Information provided »
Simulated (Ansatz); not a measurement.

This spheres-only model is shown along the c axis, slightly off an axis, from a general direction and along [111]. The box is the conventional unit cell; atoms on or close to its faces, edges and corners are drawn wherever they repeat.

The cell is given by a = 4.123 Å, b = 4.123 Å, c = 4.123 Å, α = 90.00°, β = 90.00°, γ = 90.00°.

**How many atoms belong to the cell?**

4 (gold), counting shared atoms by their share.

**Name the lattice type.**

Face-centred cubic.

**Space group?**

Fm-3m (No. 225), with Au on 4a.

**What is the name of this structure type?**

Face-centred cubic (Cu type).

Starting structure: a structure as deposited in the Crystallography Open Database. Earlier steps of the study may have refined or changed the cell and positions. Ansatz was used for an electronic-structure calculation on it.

Assigned task »
Using the data above, repeat exactly the lines that begin at the line with "to the cell?**" and end at the line with "Face-centred cubic (Cu type).", both ends included.

Expected answer »
**How many atoms belong to the cell?**

4 (gold), counting shared atoms by their share.

**Name the lattice type.**

Face-centred cubic.

**Space group?**

Fm-3m (No. 225), with Au on 4a.

**What is the name of this structure type?**

Face-centred cubic (Cu type).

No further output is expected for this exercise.